(Provided information)
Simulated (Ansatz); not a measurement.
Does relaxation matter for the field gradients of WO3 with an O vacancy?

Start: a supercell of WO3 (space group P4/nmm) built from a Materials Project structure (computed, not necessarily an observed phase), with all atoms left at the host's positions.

(Required action) Would you print each line of the listing again, unaltered?

(Task answer)
Simulated (Ansatz); not a measurement.
Does relaxation matter for the field gradients of WO3 with an O vacancy?

Start: a supercell of WO3 (space group P4/nmm) built from a Materials Project structure (computed, not necessarily an observed phase), with all atoms left at the host's positions.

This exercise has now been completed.